Action item - Copy each line of the listing below exactly.

Exercise data -
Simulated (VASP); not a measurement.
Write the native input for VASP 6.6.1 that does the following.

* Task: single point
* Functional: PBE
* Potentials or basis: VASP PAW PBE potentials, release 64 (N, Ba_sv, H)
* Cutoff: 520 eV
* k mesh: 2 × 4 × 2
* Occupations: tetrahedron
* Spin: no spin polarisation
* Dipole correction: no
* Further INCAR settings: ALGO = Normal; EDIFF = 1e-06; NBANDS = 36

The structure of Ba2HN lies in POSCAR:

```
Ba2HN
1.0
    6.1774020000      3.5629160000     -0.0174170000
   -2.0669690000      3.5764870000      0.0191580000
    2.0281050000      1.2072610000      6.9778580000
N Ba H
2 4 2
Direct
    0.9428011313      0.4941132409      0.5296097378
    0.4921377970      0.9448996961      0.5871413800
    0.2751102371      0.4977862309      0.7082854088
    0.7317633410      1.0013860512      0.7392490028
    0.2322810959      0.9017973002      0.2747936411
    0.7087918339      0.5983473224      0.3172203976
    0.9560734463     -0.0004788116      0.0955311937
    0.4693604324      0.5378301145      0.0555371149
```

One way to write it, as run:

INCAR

Reply -
Simulated (VASP); not a measurement.
Write the native input for VASP 6.6.1 that does the following.

* Task: single point
* Functional: PBE
* Potentials or basis: VASP PAW PBE potentials, release 64 (N, Ba_sv, H)
* Cutoff: 520 eV
* k mesh: 2 × 4 × 2
* Occupations: tetrahedron
* Spin: no spin polarisation
* Dipole correction: no
* Further INCAR settings: ALGO = Normal; EDIFF = 1e-06; NBANDS = 36

The structure of Ba2HN lies in POSCAR:

```
Ba2HN
1.0
    6.1774020000      3.5629160000     -0.0174170000
   -2.0669690000      3.5764870000      0.0191580000
    2.0281050000      1.2072610000      6.9778580000
N Ba H
2 4 2
Direct
    0.9428011313      0.4941132409      0.5296097378
    0.4921377970      0.9448996961      0.5871413800
    0.2751102371      0.4977862309      0.7082854088
    0.7317633410      1.0013860512      0.7392490028
    0.2322810959      0.9017973002      0.2747936411
    0.7087918339      0.5983473224      0.3172203976
    0.9560734463     -0.0004788116      0.0955311937
    0.4693604324      0.5378301145      0.0555371149
```

One way to write it, as run:

INCAR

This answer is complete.